• Work order: Send back the listing, word for word.

+ + + + + + +

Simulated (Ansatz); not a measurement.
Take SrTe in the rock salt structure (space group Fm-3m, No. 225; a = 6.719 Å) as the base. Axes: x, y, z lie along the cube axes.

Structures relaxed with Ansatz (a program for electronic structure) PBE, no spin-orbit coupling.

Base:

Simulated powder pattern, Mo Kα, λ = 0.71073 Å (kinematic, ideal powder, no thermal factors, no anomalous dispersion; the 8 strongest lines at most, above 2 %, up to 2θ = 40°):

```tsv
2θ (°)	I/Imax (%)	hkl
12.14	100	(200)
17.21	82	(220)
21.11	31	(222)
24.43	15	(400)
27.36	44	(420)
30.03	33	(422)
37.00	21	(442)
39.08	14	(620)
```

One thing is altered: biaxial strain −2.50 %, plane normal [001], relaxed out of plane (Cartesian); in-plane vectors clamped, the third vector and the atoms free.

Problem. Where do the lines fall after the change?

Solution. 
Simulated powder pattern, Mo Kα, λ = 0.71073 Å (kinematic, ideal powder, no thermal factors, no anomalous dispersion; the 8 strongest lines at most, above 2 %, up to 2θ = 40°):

+ + + + + + +

• Task output:
Simulated (Ansatz); not a measurement.
Take SrTe in the rock salt structure (space group Fm-3m, No. 225; a = 6.719 Å) as the base. Axes: x, y, z lie along the cube axes.

Structures relaxed with Ansatz (a program for electronic structure) PBE, no spin-orbit coupling.

Base:

Simulated powder pattern, Mo Kα, λ = 0.71073 Å (kinematic, ideal powder, no thermal factors, no anomalous dispersion; the 8 strongest lines at most, above 2 %, up to 2θ = 40°):

```tsv
2θ (°)	I/Imax (%)	hkl
12.14	100	(200)
17.21	82	(220)
21.11	31	(222)
24.43	15	(400)
27.36	44	(420)
30.03	33	(422)
37.00	21	(442)
39.08	14	(620)
```

One thing is altered: biaxial strain −2.50 %, plane normal [001], relaxed out of plane (Cartesian); in-plane vectors clamped, the third vector and the atoms free.

Problem. Where do the lines fall after the change?

Solution. 
Simulated powder pattern, Mo Kα, λ = 0.71073 Å (kinematic, ideal powder, no thermal factors, no anomalous dispersion; the 8 strongest lines at most, above 2 %, up to 2θ = 40°):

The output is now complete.